• **Listed records**

**********

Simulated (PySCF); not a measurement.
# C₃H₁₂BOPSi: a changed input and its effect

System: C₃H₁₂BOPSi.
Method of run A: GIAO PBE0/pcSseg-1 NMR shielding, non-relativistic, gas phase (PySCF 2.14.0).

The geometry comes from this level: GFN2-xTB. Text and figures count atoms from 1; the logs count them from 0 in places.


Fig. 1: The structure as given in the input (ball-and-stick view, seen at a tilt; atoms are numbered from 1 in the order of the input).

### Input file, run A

**********

• **Required action**
Each line above is to be reproduced exactly. Leave none out.

• **Problem solution**
Simulated (PySCF); not a measurement.
# C₃H₁₂BOPSi: a changed input and its effect

System: C₃H₁₂BOPSi.
Method of run A: GIAO PBE0/pcSseg-1 NMR shielding, non-relativistic, gas phase (PySCF 2.14.0).

The geometry comes from this level: GFN2-xTB. Text and figures count atoms from 1; the logs count them from 0 in places.


Fig. 1: The structure as given in the input (ball-and-stick view, seen at a tilt; atoms are numbered from 1 in the order of the input).

### Input file, run A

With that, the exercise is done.